■ EXERCISE DATA:
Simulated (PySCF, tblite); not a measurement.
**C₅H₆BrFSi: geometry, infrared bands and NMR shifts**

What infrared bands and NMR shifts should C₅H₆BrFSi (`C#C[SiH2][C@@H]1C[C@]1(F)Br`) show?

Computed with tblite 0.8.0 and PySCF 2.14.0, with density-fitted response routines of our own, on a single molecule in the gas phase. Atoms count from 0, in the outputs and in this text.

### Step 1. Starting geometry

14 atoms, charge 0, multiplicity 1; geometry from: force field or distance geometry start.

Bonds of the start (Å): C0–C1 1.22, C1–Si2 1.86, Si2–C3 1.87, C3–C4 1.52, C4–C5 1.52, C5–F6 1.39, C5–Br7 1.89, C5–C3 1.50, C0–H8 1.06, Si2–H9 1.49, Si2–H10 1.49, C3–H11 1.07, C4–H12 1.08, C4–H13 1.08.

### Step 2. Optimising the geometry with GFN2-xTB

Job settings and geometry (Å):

■ WORK ORDER: Return all the data exactly as given.

■ RESULT:
Simulated (PySCF, tblite); not a measurement.
**C₅H₆BrFSi: geometry, infrared bands and NMR shifts**

What infrared bands and NMR shifts should C₅H₆BrFSi (`C#C[SiH2][C@@H]1C[C@]1(F)Br`) show?

Computed with tblite 0.8.0 and PySCF 2.14.0, with density-fitted response routines of our own, on a single molecule in the gas phase. Atoms count from 0, in the outputs and in this text.

### Step 1. Starting geometry

14 atoms, charge 0, multiplicity 1; geometry from: force field or distance geometry start.

Bonds of the start (Å): C0–C1 1.22, C1–Si2 1.86, Si2–C3 1.87, C3–C4 1.52, C4–C5 1.52, C5–F6 1.39, C5–Br7 1.89, C5–C3 1.50, C0–H8 1.06, Si2–H9 1.49, Si2–H10 1.49, C3–H11 1.07, C4–H12 1.08, C4–H13 1.08.

### Step 2. Optimising the geometry with GFN2-xTB

Job settings and geometry (Å):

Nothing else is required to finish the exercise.